• **Assigned task**: Only these lines of the data below are wanted: the one with "6.6.1, single-point calculation**", the one with "It converged. Results: gap", and any lines between them, each repeated exactly.

• **Information**:
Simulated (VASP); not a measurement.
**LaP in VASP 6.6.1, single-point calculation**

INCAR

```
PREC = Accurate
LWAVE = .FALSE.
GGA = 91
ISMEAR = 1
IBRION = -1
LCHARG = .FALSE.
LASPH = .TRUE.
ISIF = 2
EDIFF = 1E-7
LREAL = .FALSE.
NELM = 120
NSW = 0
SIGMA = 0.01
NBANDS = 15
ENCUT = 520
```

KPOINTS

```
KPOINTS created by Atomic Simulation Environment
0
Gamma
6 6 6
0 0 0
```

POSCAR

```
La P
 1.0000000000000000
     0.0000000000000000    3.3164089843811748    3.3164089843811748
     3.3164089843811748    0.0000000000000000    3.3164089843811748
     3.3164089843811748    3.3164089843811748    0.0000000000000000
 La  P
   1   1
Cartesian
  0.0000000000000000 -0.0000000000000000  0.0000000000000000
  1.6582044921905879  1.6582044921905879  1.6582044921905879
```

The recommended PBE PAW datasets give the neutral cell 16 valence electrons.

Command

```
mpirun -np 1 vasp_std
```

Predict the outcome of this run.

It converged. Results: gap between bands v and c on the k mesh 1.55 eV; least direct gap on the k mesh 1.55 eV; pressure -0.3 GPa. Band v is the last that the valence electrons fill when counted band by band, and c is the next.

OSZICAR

• **Exercise solution**:
**LaP in VASP 6.6.1, single-point calculation**

INCAR

```
PREC = Accurate
LWAVE = .FALSE.
GGA = 91
ISMEAR = 1
IBRION = -1
LCHARG = .FALSE.
LASPH = .TRUE.
ISIF = 2
EDIFF = 1E-7
LREAL = .FALSE.
NELM = 120
NSW = 0
SIGMA = 0.01
NBANDS = 15
ENCUT = 520
```

KPOINTS

```
KPOINTS created by Atomic Simulation Environment
0
Gamma
6 6 6
0 0 0
```

POSCAR

```
La P
 1.0000000000000000
     0.0000000000000000    3.3164089843811748    3.3164089843811748
     3.3164089843811748    0.0000000000000000    3.3164089843811748
     3.3164089843811748    3.3164089843811748    0.0000000000000000
 La  P
   1   1
Cartesian
  0.0000000000000000 -0.0000000000000000  0.0000000000000000
  1.6582044921905879  1.6582044921905879  1.6582044921905879
```

The recommended PBE PAW datasets give the neutral cell 16 valence electrons.

Command

```
mpirun -np 1 vasp_std
```

Predict the outcome of this run.

It converged. Results: gap between bands v and c on the k mesh 1.55 eV; least direct gap on the k mesh 1.55 eV; pressure -0.3 GPa. Band v is the last that the valence electrons fill when counted band by band, and c is the next.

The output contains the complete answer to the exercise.